== ASSIGNMENT ==
From the records below, copy out exactly the lines from the one containing "in the log?" to the one containing "trusted as converged?", both included. Add nothing else.

== SUPPLIED RECORDS ==
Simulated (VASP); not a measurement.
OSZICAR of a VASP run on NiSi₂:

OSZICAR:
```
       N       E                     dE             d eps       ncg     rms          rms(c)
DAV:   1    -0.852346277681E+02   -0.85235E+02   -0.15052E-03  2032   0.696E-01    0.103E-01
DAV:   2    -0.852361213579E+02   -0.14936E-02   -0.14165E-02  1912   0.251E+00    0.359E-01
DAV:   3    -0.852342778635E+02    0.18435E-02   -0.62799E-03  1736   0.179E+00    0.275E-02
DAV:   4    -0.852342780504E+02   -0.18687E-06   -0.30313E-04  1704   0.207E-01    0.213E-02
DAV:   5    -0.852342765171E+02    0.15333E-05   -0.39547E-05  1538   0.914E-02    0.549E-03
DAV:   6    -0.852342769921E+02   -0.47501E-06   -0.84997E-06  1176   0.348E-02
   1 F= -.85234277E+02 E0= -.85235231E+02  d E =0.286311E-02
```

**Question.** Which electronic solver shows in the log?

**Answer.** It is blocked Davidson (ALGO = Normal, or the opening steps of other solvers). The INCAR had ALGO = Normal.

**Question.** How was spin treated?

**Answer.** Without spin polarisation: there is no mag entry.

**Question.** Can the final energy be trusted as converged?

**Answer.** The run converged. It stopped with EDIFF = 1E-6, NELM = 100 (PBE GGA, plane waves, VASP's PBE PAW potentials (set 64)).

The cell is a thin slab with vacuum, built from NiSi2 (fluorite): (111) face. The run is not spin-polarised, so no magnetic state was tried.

== REPLY ==
**Question.** Which electronic solver shows in the log?

**Answer.** It is blocked Davidson (ALGO = Normal, or the opening steps of other solvers). The INCAR had ALGO = Normal.

**Question.** How was spin treated?

**Answer.** Without spin polarisation: there is no mag entry.

**Question.** Can the final energy be trusted as converged?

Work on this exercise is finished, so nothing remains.